Assigned task
Here is a block of records. Copy every one of them exactly.

Entries provided
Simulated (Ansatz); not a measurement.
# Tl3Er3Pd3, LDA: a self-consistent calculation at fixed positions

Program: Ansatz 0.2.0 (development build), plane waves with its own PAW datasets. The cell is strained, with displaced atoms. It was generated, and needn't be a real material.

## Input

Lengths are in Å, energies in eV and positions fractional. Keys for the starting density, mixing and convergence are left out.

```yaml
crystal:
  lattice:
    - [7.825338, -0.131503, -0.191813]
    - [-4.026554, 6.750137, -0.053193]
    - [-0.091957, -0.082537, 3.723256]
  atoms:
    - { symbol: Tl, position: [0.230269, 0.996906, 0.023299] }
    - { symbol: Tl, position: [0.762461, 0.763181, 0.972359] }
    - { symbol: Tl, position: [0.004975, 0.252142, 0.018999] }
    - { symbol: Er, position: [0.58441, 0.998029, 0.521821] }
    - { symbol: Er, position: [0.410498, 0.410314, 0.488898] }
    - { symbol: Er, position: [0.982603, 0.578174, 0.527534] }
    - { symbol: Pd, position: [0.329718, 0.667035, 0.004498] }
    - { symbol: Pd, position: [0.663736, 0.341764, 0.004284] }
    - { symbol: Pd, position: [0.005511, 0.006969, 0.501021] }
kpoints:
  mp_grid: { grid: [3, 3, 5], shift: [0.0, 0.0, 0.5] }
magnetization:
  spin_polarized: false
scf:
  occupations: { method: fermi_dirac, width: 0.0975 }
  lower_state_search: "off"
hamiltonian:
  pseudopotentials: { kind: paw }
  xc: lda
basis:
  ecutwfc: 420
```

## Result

Written reply
Simulated (Ansatz); not a measurement.
# Tl3Er3Pd3, LDA: a self-consistent calculation at fixed positions

Program: Ansatz 0.2.0 (development build), plane waves with its own PAW datasets. The cell is strained, with displaced atoms. It was generated, and needn't be a real material.

## Input

Lengths are in Å, energies in eV and positions fractional. Keys for the starting density, mixing and convergence are left out.

```yaml
crystal:
  lattice:
    - [7.825338, -0.131503, -0.191813]
    - [-4.026554, 6.750137, -0.053193]
    - [-0.091957, -0.082537, 3.723256]
  atoms:
    - { symbol: Tl, position: [0.230269, 0.996906, 0.023299] }
    - { symbol: Tl, position: [0.762461, 0.763181, 0.972359] }
    - { symbol: Tl, position: [0.004975, 0.252142, 0.018999] }
    - { symbol: Er, position: [0.58441, 0.998029, 0.521821] }
    - { symbol: Er, position: [0.410498, 0.410314, 0.488898] }
    - { symbol: Er, position: [0.982603, 0.578174, 0.527534] }
    - { symbol: Pd, position: [0.329718, 0.667035, 0.004498] }
    - { symbol: Pd, position: [0.663736, 0.341764, 0.004284] }
    - { symbol: Pd, position: [0.005511, 0.006969, 0.501021] }
kpoints:
  mp_grid: { grid: [3, 3, 5], shift: [0.0, 0.0, 0.5] }
magnetization:
  spin_polarized: false
scf:
  occupations: { method: fermi_dirac, width: 0.0975 }
  lower_state_search: "off"
hamiltonian:
  pseudopotentials: { kind: paw }
  xc: lda
basis:
  ecutwfc: 420
```

## Result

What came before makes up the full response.